* INFORMATION GIVEN
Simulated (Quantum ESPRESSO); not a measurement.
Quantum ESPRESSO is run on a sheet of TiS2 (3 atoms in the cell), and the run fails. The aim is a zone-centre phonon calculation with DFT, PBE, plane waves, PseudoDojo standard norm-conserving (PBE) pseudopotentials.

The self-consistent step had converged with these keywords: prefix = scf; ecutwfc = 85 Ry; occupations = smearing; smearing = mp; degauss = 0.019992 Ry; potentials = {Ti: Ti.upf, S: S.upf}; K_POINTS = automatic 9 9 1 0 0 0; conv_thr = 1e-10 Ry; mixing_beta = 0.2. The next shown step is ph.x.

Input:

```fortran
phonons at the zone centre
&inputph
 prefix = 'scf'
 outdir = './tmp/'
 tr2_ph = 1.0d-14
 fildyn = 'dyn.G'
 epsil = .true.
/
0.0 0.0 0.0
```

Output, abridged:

* BRIEF
What the task asks for is a word-for-word repeat of the lines above, from the first through the one containing "Quantum ESPRESSO is".

* EXERCISE RESPONSE
Simulated (Quantum ESPRESSO); not a measurement.
Quantum ESPRESSO is run on a sheet of TiS2 (3 atoms in the cell), and the run fails. The aim is a zone-centre phonon calculation with DFT, PBE, plane waves, PseudoDojo standard norm-conserving (PBE) pseudopotentials.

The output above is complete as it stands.